*Entries provided*.
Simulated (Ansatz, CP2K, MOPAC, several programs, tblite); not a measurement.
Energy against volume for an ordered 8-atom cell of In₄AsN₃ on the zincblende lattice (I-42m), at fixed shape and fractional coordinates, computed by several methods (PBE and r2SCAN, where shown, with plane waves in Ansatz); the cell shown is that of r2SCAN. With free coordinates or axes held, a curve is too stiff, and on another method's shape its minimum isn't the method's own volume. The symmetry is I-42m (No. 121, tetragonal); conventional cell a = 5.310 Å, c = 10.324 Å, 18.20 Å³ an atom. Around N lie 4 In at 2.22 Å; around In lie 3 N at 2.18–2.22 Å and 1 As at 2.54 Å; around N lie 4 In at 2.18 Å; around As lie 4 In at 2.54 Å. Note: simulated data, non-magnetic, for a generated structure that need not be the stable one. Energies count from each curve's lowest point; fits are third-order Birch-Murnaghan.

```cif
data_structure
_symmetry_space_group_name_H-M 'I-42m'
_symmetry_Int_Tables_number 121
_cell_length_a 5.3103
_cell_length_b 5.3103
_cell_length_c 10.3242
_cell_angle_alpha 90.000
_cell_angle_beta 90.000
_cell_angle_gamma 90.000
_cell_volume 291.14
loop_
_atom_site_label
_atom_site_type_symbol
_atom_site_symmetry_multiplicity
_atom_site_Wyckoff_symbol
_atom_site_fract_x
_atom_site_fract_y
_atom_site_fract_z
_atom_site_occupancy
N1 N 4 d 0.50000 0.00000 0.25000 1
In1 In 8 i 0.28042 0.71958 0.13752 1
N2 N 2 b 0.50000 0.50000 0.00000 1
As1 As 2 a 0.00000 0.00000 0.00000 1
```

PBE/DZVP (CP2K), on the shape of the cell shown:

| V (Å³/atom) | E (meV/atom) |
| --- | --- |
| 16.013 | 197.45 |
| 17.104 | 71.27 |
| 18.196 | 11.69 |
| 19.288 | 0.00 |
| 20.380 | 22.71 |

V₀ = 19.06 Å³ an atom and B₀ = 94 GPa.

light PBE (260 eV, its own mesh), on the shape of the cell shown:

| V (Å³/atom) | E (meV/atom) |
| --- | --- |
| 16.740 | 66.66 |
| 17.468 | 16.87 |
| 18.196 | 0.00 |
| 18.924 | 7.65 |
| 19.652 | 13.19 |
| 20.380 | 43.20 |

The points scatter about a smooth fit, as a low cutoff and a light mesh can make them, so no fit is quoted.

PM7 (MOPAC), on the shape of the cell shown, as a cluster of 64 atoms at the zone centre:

*Work order*. Starting at the first line of the records above, please copy every line exactly through the line containing "The points scatter", and stop there.

*Written solution*.
Simulated (Ansatz, CP2K, MOPAC, several programs, tblite); not a measurement.
Energy against volume for an ordered 8-atom cell of In₄AsN₃ on the zincblende lattice (I-42m), at fixed shape and fractional coordinates, computed by several methods (PBE and r2SCAN, where shown, with plane waves in Ansatz); the cell shown is that of r2SCAN. With free coordinates or axes held, a curve is too stiff, and on another method's shape its minimum isn't the method's own volume. The symmetry is I-42m (No. 121, tetragonal); conventional cell a = 5.310 Å, c = 10.324 Å, 18.20 Å³ an atom. Around N lie 4 In at 2.22 Å; around In lie 3 N at 2.18–2.22 Å and 1 As at 2.54 Å; around N lie 4 In at 2.18 Å; around As lie 4 In at 2.54 Å. Note: simulated data, non-magnetic, for a generated structure that need not be the stable one. Energies count from each curve's lowest point; fits are third-order Birch-Murnaghan.

```cif
data_structure
_symmetry_space_group_name_H-M 'I-42m'
_symmetry_Int_Tables_number 121
_cell_length_a 5.3103
_cell_length_b 5.3103
_cell_length_c 10.3242
_cell_angle_alpha 90.000
_cell_angle_beta 90.000
_cell_angle_gamma 90.000
_cell_volume 291.14
loop_
_atom_site_label
_atom_site_type_symbol
_atom_site_symmetry_multiplicity
_atom_site_Wyckoff_symbol
_atom_site_fract_x
_atom_site_fract_y
_atom_site_fract_z
_atom_site_occupancy
N1 N 4 d 0.50000 0.00000 0.25000 1
In1 In 8 i 0.28042 0.71958 0.13752 1
N2 N 2 b 0.50000 0.50000 0.00000 1
As1 As 2 a 0.00000 0.00000 0.00000 1
```

PBE/DZVP (CP2K), on the shape of the cell shown:

| V (Å³/atom) | E (meV/atom) |
| --- | --- |
| 16.013 | 197.45 |
| 17.104 | 71.27 |
| 18.196 | 11.69 |
| 19.288 | 0.00 |
| 20.380 | 22.71 |

V₀ = 19.06 Å³ an atom and B₀ = 94 GPa.

light PBE (260 eV, its own mesh), on the shape of the cell shown:

| V (Å³/atom) | E (meV/atom) |
| --- | --- |
| 16.740 | 66.66 |
| 17.468 | 16.87 |
| 18.196 | 0.00 |
| 18.924 | 7.65 |
| 19.652 | 13.19 |
| 20.380 | 43.20 |

The points scatter about a smooth fit, as a low cutoff and a light mesh can make them, so no fit is quoted.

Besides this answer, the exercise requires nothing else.